╭─ Data records

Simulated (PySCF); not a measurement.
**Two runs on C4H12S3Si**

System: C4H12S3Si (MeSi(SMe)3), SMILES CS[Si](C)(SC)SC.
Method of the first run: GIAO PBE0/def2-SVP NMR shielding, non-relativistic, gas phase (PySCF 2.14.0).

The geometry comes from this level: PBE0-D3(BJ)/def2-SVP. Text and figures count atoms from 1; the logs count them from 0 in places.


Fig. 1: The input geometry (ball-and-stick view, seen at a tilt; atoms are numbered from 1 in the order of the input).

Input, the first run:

╰─

From the entries above, return exactly the line containing "The geometry comes", the line containing "Fig. 1: The", and all lines between, and nothing else.

Exercise output »
The geometry comes from this level: PBE0-D3(BJ)/def2-SVP. Text and figures count atoms from 1; the logs count them from 0 in places.


Fig. 1: The input geometry (ball-and-stick view, seen at a tilt; atoms are numbered from 1 in the order of the input).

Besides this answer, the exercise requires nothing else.